* ACTIVITY *
Print exactly the lines below between the line holding "How does the" and the line holding "This run also", inclusive, and nothing more.

* INFORMATION SHOWN *
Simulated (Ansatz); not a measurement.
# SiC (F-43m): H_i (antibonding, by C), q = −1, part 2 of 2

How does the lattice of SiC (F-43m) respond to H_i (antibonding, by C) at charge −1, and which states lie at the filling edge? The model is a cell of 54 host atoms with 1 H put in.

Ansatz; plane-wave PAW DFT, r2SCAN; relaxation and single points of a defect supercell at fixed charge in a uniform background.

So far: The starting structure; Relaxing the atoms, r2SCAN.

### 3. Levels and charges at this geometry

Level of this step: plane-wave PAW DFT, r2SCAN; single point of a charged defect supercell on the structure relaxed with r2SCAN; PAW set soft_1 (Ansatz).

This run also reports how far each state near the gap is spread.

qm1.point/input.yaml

* RESPONSE *
How does the lattice of SiC (F-43m) respond to H_i (antibonding, by C) at charge −1, and which states lie at the filling edge? The model is a cell of 54 host atoms with 1 H put in.

Ansatz; plane-wave PAW DFT, r2SCAN; relaxation and single points of a defect supercell at fixed charge in a uniform background.

So far: The starting structure; Relaxing the atoms, r2SCAN.

### 3. Levels and charges at this geometry

Level of this step: plane-wave PAW DFT, r2SCAN; single point of a charged defect supercell on the structure relaxed with r2SCAN; PAW set soft_1 (Ansatz).

This run also reports how far each state near the gap is spread.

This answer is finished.